*** Opening Data for review ***

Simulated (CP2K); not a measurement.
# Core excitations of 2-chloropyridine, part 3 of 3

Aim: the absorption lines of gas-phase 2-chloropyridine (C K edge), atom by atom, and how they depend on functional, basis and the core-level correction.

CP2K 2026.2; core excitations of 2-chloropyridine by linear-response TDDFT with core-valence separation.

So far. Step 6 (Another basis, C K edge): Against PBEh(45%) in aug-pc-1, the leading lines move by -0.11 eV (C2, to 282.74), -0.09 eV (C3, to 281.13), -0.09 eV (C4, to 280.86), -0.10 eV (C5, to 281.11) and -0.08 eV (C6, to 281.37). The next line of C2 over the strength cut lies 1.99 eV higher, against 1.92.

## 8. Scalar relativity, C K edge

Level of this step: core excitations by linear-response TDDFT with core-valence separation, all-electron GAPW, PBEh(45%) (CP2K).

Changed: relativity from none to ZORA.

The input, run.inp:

*** Closing Data for review ***

▶ _Task item_:
The reply should hold only the lines from the top of the records through the line that has "CP2K 2026.2; core", each one exact.

▶ _Written response_:
Simulated (CP2K); not a measurement.
# Core excitations of 2-chloropyridine, part 3 of 3

Aim: the absorption lines of gas-phase 2-chloropyridine (C K edge), atom by atom, and how they depend on functional, basis and the core-level correction.

CP2K 2026.2; core excitations of 2-chloropyridine by linear-response TDDFT with core-valence separation.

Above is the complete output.